» **SUPPLIED INFORMATION**:
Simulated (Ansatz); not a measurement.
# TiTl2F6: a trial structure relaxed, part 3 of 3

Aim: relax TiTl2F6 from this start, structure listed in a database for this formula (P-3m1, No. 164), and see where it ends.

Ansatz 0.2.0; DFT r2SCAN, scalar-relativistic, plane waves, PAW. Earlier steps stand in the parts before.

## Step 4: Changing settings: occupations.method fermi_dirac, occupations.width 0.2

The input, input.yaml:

» **TASK ITEM**:
Reproduce, word for word and in full, only the lines above that start at the line with "Aim: relax TiTl2F6" and run through the line with "## Step 4: Changing", both ends included.

» **RESULT**:
Aim: relax TiTl2F6 from this start, structure listed in a database for this formula (P-3m1, No. 164), and see where it ends.

Ansatz 0.2.0; DFT r2SCAN, scalar-relativistic, plane waves, PAW. Earlier steps stand in the parts before.

## Step 4: Changing settings: occupations.method fermi_dirac, occupations.width 0.2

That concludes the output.